Requirement:
What is needed here is an exact reprint of every record below.

Stored data:
┄┄┄┄┄┄┄┄┄┄

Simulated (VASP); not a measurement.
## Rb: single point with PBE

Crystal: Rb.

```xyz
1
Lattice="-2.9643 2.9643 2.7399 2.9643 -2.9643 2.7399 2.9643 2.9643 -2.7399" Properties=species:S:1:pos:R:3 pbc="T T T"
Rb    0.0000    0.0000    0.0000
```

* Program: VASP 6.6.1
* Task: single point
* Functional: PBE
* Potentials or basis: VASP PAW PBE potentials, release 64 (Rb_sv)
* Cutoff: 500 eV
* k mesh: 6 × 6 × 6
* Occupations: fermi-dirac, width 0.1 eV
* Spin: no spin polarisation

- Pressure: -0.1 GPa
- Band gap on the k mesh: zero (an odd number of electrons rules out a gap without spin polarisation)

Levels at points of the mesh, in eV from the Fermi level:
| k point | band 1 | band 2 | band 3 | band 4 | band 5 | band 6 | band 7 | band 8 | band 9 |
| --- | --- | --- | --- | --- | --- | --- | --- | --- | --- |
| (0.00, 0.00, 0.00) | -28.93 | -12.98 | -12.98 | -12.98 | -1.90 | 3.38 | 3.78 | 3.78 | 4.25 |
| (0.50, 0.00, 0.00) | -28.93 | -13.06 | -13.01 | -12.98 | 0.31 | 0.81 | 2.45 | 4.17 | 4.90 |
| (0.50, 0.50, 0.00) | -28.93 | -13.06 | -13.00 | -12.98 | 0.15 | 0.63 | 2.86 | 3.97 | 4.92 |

┄┄┄┄┄┄┄┄┄┄

Your response:
Simulated (VASP); not a measurement.
## Rb: single point with PBE

Crystal: Rb.

```xyz
1
Lattice="-2.9643 2.9643 2.7399 2.9643 -2.9643 2.7399 2.9643 2.9643 -2.7399" Properties=species:S:1:pos:R:3 pbc="T T T"
Rb    0.0000    0.0000    0.0000
```

* Program: VASP 6.6.1
* Task: single point
* Functional: PBE
* Potentials or basis: VASP PAW PBE potentials, release 64 (Rb_sv)
* Cutoff: 500 eV
* k mesh: 6 × 6 × 6
* Occupations: fermi-dirac, width 0.1 eV
* Spin: no spin polarisation

- Pressure: -0.1 GPa
- Band gap on the k mesh: zero (an odd number of electrons rules out a gap without spin polarisation)

Levels at points of the mesh, in eV from the Fermi level:
| k point | band 1 | band 2 | band 3 | band 4 | band 5 | band 6 | band 7 | band 8 | band 9 |
| --- | --- | --- | --- | --- | --- | --- | --- | --- | --- |
| (0.00, 0.00, 0.00) | -28.93 | -12.98 | -12.98 | -12.98 | -1.90 | 3.38 | 3.78 | 3.78 | 4.25 |
| (0.50, 0.00, 0.00) | -28.93 | -13.06 | -13.01 | -12.98 | 0.31 | 0.81 | 2.45 | 4.17 | 4.90 |
| (0.50, 0.50, 0.00) | -28.93 | -13.06 | -13.00 | -12.98 | 0.15 | 0.63 | 2.86 | 3.97 | 4.92 |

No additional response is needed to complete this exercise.